Brief >> The output must match the entries below exactly.

======== Dataset entries

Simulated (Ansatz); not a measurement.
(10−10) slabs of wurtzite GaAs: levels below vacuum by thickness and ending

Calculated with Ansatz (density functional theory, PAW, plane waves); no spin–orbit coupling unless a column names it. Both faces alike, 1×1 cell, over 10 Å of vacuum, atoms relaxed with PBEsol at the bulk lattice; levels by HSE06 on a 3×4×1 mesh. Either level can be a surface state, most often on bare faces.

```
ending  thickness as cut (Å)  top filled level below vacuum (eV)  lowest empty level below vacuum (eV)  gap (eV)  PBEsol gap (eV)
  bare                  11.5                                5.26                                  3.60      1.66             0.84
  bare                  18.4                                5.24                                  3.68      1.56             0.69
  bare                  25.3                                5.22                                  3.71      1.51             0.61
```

================

Exercise output >>
Simulated (Ansatz); not a measurement.
(10−10) slabs of wurtzite GaAs: levels below vacuum by thickness and ending

Calculated with Ansatz (density functional theory, PAW, plane waves); no spin–orbit coupling unless a column names it. Both faces alike, 1×1 cell, over 10 Å of vacuum, atoms relaxed with PBEsol at the bulk lattice; levels by HSE06 on a 3×4×1 mesh. Either level can be a surface state, most often on bare faces.

```
ending  thickness as cut (Å)  top filled level below vacuum (eV)  lowest empty level below vacuum (eV)  gap (eV)  PBEsol gap (eV)
  bare                  11.5                                5.26                                  3.60      1.66             0.84
  bare                  18.4                                5.24                                  3.68      1.56             0.69
  bare                  25.3                                5.22                                  3.71      1.51             0.61
```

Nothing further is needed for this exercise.